● **Requirement**:
Beginning with the first line below, please repeat the material exactly, ending with the line that includes "Charge +1, spin multiplicity 1.".

● **Information**:
····················

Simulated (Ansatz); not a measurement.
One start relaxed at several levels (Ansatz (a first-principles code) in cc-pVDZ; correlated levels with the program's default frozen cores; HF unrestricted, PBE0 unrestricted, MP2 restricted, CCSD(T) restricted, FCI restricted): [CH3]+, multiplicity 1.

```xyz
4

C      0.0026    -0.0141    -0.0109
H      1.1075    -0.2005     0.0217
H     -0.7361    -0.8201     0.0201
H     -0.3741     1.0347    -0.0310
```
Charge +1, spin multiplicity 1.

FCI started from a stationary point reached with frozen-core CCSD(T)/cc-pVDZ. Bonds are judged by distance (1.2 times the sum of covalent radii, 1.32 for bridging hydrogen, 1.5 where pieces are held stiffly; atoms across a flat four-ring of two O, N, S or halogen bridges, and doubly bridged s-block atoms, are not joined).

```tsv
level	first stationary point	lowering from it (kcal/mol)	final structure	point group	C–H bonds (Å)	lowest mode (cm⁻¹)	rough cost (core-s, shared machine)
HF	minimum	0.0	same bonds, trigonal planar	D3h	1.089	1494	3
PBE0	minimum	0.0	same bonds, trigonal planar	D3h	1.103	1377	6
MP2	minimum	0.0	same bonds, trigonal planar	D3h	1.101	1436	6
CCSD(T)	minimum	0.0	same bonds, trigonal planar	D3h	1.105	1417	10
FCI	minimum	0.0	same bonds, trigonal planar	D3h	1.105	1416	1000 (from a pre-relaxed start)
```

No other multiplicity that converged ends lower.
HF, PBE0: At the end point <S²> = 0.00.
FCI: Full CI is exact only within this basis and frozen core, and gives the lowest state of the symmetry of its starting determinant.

····················

● **Answer section**:
Simulated (Ansatz); not a measurement.
One start relaxed at several levels (Ansatz (a first-principles code) in cc-pVDZ; correlated levels with the program's default frozen cores; HF unrestricted, PBE0 unrestricted, MP2 restricted, CCSD(T) restricted, FCI restricted): [CH3]+, multiplicity 1.

```xyz
4

C      0.0026    -0.0141    -0.0109
H      1.1075    -0.2005     0.0217
H     -0.7361    -0.8201     0.0201
H     -0.3741     1.0347    -0.0310
```
Charge +1, spin multiplicity 1.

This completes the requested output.